■ Supplied records:
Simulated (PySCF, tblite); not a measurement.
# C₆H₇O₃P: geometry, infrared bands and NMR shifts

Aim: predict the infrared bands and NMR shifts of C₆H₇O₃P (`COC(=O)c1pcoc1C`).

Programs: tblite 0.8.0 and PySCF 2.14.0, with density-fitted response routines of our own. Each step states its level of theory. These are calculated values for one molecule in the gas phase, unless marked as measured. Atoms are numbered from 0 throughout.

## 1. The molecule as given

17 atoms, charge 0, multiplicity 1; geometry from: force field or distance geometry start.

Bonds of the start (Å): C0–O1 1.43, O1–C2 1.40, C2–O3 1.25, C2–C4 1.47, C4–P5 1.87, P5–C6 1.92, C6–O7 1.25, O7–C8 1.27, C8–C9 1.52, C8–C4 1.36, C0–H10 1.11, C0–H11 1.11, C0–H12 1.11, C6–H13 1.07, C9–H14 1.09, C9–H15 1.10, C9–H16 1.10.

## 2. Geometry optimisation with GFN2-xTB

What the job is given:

■ Work instruction: Extract from the listing above the lines between the line containing "17 atoms, charge" and the line containing "## 2. Geometry optimisation with GFN2-xTB", keeping both of those lines. Output nothing else.

■ Answer area:
17 atoms, charge 0, multiplicity 1; geometry from: force field or distance geometry start.

Bonds of the start (Å): C0–O1 1.43, O1–C2 1.40, C2–O3 1.25, C2–C4 1.47, C4–P5 1.87, P5–C6 1.92, C6–O7 1.25, O7–C8 1.27, C8–C9 1.52, C8–C4 1.36, C0–H10 1.11, C0–H11 1.11, C0–H12 1.11, C6–H13 1.07, C9–H14 1.09, C9–H15 1.10, C9–H16 1.10.

## 2. Geometry optimisation with GFN2-xTB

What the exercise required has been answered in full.